- REQUIRED ACTION: Give back an exact copy of the lines in the records below, from the line that has "- Valence electrons: 24" through the line that has "H 5 | 1.01 |", and nothing besides.

[Start of Attachment]

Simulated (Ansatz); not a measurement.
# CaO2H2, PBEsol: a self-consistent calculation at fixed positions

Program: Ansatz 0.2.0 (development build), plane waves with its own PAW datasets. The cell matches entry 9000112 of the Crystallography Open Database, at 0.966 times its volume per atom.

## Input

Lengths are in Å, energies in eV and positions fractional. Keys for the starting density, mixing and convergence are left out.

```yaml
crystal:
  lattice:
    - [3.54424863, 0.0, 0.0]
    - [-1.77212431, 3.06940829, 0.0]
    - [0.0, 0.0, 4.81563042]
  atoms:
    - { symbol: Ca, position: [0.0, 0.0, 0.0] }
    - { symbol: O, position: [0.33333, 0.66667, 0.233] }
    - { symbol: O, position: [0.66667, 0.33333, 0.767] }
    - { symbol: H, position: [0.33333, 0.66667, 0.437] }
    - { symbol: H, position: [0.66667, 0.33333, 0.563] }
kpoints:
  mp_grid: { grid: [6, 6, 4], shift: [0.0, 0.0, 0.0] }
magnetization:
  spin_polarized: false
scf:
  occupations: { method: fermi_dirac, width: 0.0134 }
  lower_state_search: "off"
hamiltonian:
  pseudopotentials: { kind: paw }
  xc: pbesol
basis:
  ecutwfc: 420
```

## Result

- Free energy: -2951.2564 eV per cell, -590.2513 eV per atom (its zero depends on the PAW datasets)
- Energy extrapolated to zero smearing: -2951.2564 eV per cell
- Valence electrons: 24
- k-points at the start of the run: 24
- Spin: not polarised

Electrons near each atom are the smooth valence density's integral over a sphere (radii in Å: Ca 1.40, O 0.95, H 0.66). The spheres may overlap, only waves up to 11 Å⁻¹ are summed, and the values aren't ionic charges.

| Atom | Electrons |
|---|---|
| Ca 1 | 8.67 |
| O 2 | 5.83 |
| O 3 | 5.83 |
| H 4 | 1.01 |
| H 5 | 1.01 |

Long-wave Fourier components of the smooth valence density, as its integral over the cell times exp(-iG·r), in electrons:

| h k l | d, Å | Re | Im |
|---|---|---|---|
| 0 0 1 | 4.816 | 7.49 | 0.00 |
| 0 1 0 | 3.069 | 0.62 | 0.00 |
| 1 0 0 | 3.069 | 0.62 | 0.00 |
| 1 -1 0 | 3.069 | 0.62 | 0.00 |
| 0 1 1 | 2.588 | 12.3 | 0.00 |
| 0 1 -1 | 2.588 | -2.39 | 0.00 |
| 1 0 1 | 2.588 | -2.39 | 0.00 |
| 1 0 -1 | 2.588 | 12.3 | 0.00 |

[End of Attachment]

- EXERCISE SOLUTION:
- Valence electrons: 24
- k-points at the start of the run: 24
- Spin: not polarised

Electrons near each atom are the smooth valence density's integral over a sphere (radii in Å: Ca 1.40, O 0.95, H 0.66). The spheres may overlap, only waves up to 11 Å⁻¹ are summed, and the values aren't ionic charges.

| Atom | Electrons |
|---|---|
| Ca 1 | 8.67 |
| O 2 | 5.83 |
| O 3 | 5.83 |
| H 4 | 1.01 |
| H 5 | 1.01 |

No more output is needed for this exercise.